## TASK ITEM
From first line to last, the records below are to be duplicated exactly.

::: EXCERPTED RECORDS :::

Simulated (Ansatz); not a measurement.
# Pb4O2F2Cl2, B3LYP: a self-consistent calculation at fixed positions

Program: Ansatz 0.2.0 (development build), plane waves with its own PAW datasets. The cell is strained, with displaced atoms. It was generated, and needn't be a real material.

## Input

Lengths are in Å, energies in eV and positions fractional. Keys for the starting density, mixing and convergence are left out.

:::

## TASK OUTPUT
Simulated (Ansatz); not a measurement.
# Pb4O2F2Cl2, B3LYP: a self-consistent calculation at fixed positions

Program: Ansatz 0.2.0 (development build), plane waves with its own PAW datasets. The cell is strained, with displaced atoms. It was generated, and needn't be a real material.

## Input

Lengths are in Å, energies in eV and positions fractional. Keys for the starting density, mixing and convergence are left out.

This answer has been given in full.